Work instruction: Here is a block of entries. Write out its lines exactly, from the first through the one containing "Static lattice: no".

━━━━━━━━━━━━━━━━━━━━━━━━━━━━━━

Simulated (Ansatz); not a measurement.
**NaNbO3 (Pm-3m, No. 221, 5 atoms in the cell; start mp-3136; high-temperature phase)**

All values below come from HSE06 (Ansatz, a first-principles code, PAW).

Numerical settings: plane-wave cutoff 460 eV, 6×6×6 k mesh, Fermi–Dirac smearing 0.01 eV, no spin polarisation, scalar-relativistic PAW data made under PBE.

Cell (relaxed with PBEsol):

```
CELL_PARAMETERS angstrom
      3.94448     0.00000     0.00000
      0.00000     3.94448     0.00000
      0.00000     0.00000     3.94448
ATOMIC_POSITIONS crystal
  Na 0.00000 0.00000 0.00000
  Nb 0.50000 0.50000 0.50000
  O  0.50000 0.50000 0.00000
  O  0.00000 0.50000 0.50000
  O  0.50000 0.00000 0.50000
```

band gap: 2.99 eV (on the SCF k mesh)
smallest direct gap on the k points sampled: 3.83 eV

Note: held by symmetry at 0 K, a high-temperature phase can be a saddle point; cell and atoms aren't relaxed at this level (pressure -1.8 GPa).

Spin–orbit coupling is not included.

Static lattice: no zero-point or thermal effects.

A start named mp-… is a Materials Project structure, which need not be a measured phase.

━━━━━━━━━━━━━━━━━━━━━━━━━━━━━━

Written answer:
Simulated (Ansatz); not a measurement.
**NaNbO3 (Pm-3m, No. 221, 5 atoms in the cell; start mp-3136; high-temperature phase)**

All values below come from HSE06 (Ansatz, a first-principles code, PAW).

Numerical settings: plane-wave cutoff 460 eV, 6×6×6 k mesh, Fermi–Dirac smearing 0.01 eV, no spin polarisation, scalar-relativistic PAW data made under PBE.

Cell (relaxed with PBEsol):

```
CELL_PARAMETERS angstrom
      3.94448     0.00000     0.00000
      0.00000     3.94448     0.00000
      0.00000     0.00000     3.94448
ATOMIC_POSITIONS crystal
  Na 0.00000 0.00000 0.00000
  Nb 0.50000 0.50000 0.50000
  O  0.50000 0.50000 0.00000
  O  0.00000 0.50000 0.50000
  O  0.50000 0.00000 0.50000
```

band gap: 2.99 eV (on the SCF k mesh)
smallest direct gap on the k points sampled: 3.83 eV

Note: held by symmetry at 0 K, a high-temperature phase can be a saddle point; cell and atoms aren't relaxed at this level (pressure -1.8 GPa).

Spin–orbit coupling is not included.

Static lattice: no zero-point or thermal effects.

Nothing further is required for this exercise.